(Action item):
Of the entries below, restate word for word only the section that runs from the line with "Site moment as" to the line with "[Hosts, paths, dates, database", counting both ends.

(Information given):
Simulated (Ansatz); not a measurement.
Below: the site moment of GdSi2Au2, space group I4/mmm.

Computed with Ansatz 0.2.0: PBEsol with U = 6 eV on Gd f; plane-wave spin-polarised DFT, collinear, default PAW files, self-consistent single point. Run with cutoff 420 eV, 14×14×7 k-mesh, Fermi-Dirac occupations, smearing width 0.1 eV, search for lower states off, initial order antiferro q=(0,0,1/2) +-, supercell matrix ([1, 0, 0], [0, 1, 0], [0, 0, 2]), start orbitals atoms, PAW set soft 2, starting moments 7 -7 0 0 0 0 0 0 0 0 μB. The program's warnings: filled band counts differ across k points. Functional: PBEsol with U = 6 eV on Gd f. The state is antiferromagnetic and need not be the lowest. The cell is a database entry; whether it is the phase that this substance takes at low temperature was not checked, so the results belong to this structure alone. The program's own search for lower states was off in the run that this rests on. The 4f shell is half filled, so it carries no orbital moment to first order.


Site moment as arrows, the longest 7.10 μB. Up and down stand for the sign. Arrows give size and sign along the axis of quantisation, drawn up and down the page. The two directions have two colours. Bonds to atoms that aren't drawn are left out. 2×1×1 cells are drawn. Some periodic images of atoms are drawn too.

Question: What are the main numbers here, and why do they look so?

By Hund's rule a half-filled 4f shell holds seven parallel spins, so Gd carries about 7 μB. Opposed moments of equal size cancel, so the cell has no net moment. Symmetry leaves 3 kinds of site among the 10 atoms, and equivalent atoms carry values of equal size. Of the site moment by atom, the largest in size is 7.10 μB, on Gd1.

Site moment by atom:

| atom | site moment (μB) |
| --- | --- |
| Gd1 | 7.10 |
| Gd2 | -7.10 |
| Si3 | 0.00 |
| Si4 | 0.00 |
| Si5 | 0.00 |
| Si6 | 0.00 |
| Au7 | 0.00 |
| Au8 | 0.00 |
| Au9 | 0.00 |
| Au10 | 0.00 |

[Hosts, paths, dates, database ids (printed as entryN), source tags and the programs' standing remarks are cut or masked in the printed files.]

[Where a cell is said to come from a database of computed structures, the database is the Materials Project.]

(Exercise response):
Site moment as arrows, the longest 7.10 μB. Up and down stand for the sign. Arrows give size and sign along the axis of quantisation, drawn up and down the page. The two directions have two colours. Bonds to atoms that aren't drawn are left out. 2×1×1 cells are drawn. Some periodic images of atoms are drawn too.

Question: What are the main numbers here, and why do they look so?

By Hund's rule a half-filled 4f shell holds seven parallel spins, so Gd carries about 7 μB. Opposed moments of equal size cancel, so the cell has no net moment. Symmetry leaves 3 kinds of site among the 10 atoms, and equivalent atoms carry values of equal size. Of the site moment by atom, the largest in size is 7.10 μB, on Gd1.

Site moment by atom:

| atom | site moment (μB) |
| --- | --- |
| Gd1 | 7.10 |
| Gd2 | -7.10 |
| Si3 | 0.00 |
| Si4 | 0.00 |
| Si5 | 0.00 |
| Si6 | 0.00 |
| Au7 | 0.00 |
| Au8 | 0.00 |
| Au9 | 0.00 |
| Au10 | 0.00 |

[Hosts, paths, dates, database ids (printed as entryN), source tags and the programs' standing remarks are cut or masked in the printed files.]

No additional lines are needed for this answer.